══════════════════════════════

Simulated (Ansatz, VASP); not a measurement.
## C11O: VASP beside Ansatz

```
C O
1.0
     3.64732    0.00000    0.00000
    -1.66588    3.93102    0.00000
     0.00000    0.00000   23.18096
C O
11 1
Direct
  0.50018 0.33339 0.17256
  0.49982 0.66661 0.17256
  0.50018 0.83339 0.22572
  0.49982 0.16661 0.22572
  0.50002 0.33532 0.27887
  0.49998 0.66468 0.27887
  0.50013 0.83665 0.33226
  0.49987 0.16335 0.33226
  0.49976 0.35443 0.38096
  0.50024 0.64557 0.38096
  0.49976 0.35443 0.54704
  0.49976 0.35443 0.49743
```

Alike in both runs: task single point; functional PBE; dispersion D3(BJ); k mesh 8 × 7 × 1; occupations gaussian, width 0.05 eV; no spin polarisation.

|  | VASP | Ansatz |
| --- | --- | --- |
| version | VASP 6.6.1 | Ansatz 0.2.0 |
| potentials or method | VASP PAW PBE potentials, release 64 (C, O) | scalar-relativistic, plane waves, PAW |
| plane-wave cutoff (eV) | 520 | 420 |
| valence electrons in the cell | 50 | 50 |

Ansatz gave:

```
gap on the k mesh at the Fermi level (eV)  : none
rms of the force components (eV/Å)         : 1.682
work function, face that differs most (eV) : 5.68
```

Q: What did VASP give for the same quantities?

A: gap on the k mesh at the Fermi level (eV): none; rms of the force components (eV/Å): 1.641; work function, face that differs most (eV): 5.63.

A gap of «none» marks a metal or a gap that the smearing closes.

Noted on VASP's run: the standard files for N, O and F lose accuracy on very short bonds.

══════════════════════════════

Action item |
Set down, exactly as written, each line of the data from its opening line through the one containing "the smearing closes.". Output nothing more.

Task solution |
Simulated (Ansatz, VASP); not a measurement.
## C11O: VASP beside Ansatz

```
C O
1.0
     3.64732    0.00000    0.00000
    -1.66588    3.93102    0.00000
     0.00000    0.00000   23.18096
C O
11 1
Direct
  0.50018 0.33339 0.17256
  0.49982 0.66661 0.17256
  0.50018 0.83339 0.22572
  0.49982 0.16661 0.22572
  0.50002 0.33532 0.27887
  0.49998 0.66468 0.27887
  0.50013 0.83665 0.33226
  0.49987 0.16335 0.33226
  0.49976 0.35443 0.38096
  0.50024 0.64557 0.38096
  0.49976 0.35443 0.54704
  0.49976 0.35443 0.49743
```

Alike in both runs: task single point; functional PBE; dispersion D3(BJ); k mesh 8 × 7 × 1; occupations gaussian, width 0.05 eV; no spin polarisation.

|  | VASP | Ansatz |
| --- | --- | --- |
| version | VASP 6.6.1 | Ansatz 0.2.0 |
| potentials or method | VASP PAW PBE potentials, release 64 (C, O) | scalar-relativistic, plane waves, PAW |
| plane-wave cutoff (eV) | 520 | 420 |
| valence electrons in the cell | 50 | 50 |

Ansatz gave:

```
gap on the k mesh at the Fermi level (eV)  : none
rms of the force components (eV/Å)         : 1.682
work function, face that differs most (eV) : 5.68
```

Q: What did VASP give for the same quantities?

A: gap on the k mesh at the Fermi level (eV): none; rms of the force components (eV/Å): 1.641; work function, face that differs most (eV): 5.63.

A gap of «none» marks a metal or a gap that the smearing closes.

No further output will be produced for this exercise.